Beginning with the first line, transcribe the entries below exactly through the line containing "The values are", inclusive.

Top of Exercise data

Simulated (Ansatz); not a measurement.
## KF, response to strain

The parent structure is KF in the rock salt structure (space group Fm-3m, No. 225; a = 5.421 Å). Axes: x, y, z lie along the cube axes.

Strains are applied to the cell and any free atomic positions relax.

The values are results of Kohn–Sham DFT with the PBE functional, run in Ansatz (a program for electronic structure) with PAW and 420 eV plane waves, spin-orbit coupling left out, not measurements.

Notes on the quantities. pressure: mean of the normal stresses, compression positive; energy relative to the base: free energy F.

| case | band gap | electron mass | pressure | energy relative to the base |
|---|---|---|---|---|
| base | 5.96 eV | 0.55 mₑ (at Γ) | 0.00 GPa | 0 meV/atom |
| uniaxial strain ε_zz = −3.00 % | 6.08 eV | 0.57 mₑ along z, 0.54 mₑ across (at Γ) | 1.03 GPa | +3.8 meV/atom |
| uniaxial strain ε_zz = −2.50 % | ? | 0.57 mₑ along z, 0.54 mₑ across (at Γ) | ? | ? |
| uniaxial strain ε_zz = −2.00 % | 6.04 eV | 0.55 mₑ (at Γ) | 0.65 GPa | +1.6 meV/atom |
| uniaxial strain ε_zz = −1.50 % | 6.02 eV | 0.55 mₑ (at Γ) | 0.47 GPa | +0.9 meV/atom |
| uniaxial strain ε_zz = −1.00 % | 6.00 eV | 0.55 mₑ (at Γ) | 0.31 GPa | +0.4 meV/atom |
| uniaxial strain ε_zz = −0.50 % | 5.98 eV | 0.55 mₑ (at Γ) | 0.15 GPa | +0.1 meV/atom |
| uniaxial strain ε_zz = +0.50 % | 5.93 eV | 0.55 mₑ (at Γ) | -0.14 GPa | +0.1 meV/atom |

Bottom of Exercise data

- **Task result**:
Simulated (Ansatz); not a measurement.
## KF, response to strain

The parent structure is KF in the rock salt structure (space group Fm-3m, No. 225; a = 5.421 Å). Axes: x, y, z lie along the cube axes.

Strains are applied to the cell and any free atomic positions relax.

The values are results of Kohn–Sham DFT with the PBE functional, run in Ansatz (a program for electronic structure) with PAW and 420 eV plane waves, spin-orbit coupling left out, not measurements.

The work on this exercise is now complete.